DATA LISTING below:

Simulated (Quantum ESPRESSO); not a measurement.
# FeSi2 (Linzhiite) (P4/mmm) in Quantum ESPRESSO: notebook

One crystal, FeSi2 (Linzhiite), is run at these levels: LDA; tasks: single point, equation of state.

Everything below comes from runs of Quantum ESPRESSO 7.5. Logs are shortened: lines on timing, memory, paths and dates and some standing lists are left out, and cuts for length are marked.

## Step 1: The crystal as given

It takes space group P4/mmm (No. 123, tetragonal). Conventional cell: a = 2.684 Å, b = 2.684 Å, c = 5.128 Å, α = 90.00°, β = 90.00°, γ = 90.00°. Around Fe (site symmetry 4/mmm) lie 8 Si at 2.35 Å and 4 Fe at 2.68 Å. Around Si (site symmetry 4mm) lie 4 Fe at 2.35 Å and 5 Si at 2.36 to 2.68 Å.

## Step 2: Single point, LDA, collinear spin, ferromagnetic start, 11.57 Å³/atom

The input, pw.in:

End of DATA LISTING.

For this exercise, retype the entire listing exactly.

Simulated (Quantum ESPRESSO); not a measurement.
# FeSi2 (Linzhiite) (P4/mmm) in Quantum ESPRESSO: notebook

One crystal, FeSi2 (Linzhiite), is run at these levels: LDA; tasks: single point, equation of state.

Everything below comes from runs of Quantum ESPRESSO 7.5. Logs are shortened: lines on timing, memory, paths and dates and some standing lists are left out, and cuts for length are marked.

## Step 1: The crystal as given

It takes space group P4/mmm (No. 123, tetragonal). Conventional cell: a = 2.684 Å, b = 2.684 Å, c = 5.128 Å, α = 90.00°, β = 90.00°, γ = 90.00°. Around Fe (site symmetry 4/mmm) lie 8 Si at 2.35 Å and 4 Fe at 2.68 Å. Around Si (site symmetry 4mm) lie 4 Fe at 2.35 Å and 5 Si at 2.36 to 2.68 Å.

## Step 2: Single point, LDA, collinear spin, ferromagnetic start, 11.57 Å³/atom

The input, pw.in:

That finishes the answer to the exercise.